━━━━━ RAW DATA

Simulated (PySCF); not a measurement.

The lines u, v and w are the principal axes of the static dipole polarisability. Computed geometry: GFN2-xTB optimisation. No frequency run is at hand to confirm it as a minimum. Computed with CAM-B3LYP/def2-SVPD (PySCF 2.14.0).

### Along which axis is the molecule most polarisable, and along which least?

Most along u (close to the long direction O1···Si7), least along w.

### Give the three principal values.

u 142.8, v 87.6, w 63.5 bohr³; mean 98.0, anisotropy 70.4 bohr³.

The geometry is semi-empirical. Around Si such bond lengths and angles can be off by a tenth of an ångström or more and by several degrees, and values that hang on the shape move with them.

━━━━━━━━━━

● REQUIREMENT: The data above is to be given again, with every line exact.

● TASK RESULT:
Simulated (PySCF); not a measurement.

The lines u, v and w are the principal axes of the static dipole polarisability. Computed geometry: GFN2-xTB optimisation. No frequency run is at hand to confirm it as a minimum. Computed with CAM-B3LYP/def2-SVPD (PySCF 2.14.0).

### Along which axis is the molecule most polarisable, and along which least?

Most along u (close to the long direction O1···Si7), least along w.

### Give the three principal values.

u 142.8, v 87.6, w 63.5 bohr³; mean 98.0, anisotropy 70.4 bohr³.

The geometry is semi-empirical. Around Si such bond lengths and angles can be off by a tenth of an ångström or more and by several degrees, and values that hang on the shape move with them.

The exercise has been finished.